*** PROVIDED MATERIAL ***
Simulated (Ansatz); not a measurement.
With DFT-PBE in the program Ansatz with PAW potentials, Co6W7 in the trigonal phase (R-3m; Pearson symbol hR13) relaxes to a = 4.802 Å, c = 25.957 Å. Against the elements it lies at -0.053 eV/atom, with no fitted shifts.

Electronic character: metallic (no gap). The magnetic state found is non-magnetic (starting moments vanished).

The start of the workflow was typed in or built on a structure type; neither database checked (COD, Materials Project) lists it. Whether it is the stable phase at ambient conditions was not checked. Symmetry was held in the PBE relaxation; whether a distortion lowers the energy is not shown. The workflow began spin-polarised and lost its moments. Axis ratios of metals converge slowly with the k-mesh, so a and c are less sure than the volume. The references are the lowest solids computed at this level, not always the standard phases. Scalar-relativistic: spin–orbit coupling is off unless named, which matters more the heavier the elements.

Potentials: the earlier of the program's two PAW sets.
***

— REQUIRED ACTION —
Beginning at the line with "With DFT-PBE in" and stopping after the line with "Electronic character: metallic", please write out every line of the data above exactly and nothing else.

— RESPONSE AREA —
With DFT-PBE in the program Ansatz with PAW potentials, Co6W7 in the trigonal phase (R-3m; Pearson symbol hR13) relaxes to a = 4.802 Å, c = 25.957 Å. Against the elements it lies at -0.053 eV/atom, with no fitted shifts.

Electronic character: metallic (no gap). The magnetic state found is non-magnetic (starting moments vanished).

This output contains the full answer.